▶ _WORK ORDER_
Once the line containing "The smearing width" has been printed, stop; print every line before it exactly, starting at the top of the material below.

▶ _PROVIDED RECORDS_
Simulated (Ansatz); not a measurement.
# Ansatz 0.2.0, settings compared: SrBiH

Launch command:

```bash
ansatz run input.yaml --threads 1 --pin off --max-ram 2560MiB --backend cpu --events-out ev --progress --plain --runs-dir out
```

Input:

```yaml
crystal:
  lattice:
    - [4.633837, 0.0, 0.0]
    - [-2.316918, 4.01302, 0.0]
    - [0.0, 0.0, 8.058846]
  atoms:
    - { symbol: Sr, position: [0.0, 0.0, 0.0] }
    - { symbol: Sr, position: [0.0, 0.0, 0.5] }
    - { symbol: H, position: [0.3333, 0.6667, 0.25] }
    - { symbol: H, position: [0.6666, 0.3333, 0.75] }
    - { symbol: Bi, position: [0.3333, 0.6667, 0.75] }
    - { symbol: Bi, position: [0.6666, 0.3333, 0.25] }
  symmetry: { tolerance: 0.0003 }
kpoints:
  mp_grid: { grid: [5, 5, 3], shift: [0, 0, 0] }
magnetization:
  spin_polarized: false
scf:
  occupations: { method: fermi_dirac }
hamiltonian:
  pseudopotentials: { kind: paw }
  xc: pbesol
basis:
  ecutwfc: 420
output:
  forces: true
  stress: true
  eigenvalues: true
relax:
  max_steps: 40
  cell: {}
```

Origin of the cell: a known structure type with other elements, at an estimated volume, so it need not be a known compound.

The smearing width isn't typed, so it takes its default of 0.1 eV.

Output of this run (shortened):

▶ _TASK RESULT_
Simulated (Ansatz); not a measurement.
# Ansatz 0.2.0, settings compared: SrBiH

Launch command:

```bash
ansatz run input.yaml --threads 1 --pin off --max-ram 2560MiB --backend cpu --events-out ev --progress --plain --runs-dir out
```

Input:

```yaml
crystal:
  lattice:
    - [4.633837, 0.0, 0.0]
    - [-2.316918, 4.01302, 0.0]
    - [0.0, 0.0, 8.058846]
  atoms:
    - { symbol: Sr, position: [0.0, 0.0, 0.0] }
    - { symbol: Sr, position: [0.0, 0.0, 0.5] }
    - { symbol: H, position: [0.3333, 0.6667, 0.25] }
    - { symbol: H, position: [0.6666, 0.3333, 0.75] }
    - { symbol: Bi, position: [0.3333, 0.6667, 0.75] }
    - { symbol: Bi, position: [0.6666, 0.3333, 0.25] }
  symmetry: { tolerance: 0.0003 }
kpoints:
  mp_grid: { grid: [5, 5, 3], shift: [0, 0, 0] }
magnetization:
  spin_polarized: false
scf:
  occupations: { method: fermi_dirac }
hamiltonian:
  pseudopotentials: { kind: paw }
  xc: pbesol
basis:
  ecutwfc: 420
output:
  forces: true
  stress: true
  eigenvalues: true
relax:
  max_steps: 40
  cell: {}
```

Origin of the cell: a known structure type with other elements, at an estimated volume, so it need not be a known compound.

The smearing width isn't typed, so it takes its default of 0.1 eV.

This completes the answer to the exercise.